'''

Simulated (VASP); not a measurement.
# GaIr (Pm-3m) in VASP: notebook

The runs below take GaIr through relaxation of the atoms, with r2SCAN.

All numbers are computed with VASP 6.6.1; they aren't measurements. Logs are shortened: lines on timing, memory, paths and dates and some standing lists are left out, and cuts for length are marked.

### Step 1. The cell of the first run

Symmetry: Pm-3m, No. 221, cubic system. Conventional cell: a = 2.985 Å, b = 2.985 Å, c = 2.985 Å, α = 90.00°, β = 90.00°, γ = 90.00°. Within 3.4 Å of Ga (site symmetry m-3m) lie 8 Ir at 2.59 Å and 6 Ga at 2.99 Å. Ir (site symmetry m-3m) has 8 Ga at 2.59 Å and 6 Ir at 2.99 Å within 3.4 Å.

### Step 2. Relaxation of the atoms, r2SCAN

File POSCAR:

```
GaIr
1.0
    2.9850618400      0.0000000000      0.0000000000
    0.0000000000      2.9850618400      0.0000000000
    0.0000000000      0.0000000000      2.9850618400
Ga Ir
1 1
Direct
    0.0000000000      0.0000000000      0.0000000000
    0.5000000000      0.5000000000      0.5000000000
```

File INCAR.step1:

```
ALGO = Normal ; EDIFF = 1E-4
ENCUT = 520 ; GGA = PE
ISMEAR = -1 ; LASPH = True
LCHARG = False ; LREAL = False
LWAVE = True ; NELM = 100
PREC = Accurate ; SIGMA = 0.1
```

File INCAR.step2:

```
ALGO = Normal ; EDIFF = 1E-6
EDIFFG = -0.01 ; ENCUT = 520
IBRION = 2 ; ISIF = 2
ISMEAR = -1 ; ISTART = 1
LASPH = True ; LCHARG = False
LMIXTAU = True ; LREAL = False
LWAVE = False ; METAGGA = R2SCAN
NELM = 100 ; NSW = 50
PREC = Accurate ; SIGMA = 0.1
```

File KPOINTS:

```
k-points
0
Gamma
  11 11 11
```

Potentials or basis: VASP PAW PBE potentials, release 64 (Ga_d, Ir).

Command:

'''

→ Work item
Set the entries down again exactly, beginning with their first line and ending with the line that contains "The runs below"; omit all other lines.

→ Response box
Simulated (VASP); not a measurement.
# GaIr (Pm-3m) in VASP: notebook

The runs below take GaIr through relaxation of the atoms, with r2SCAN.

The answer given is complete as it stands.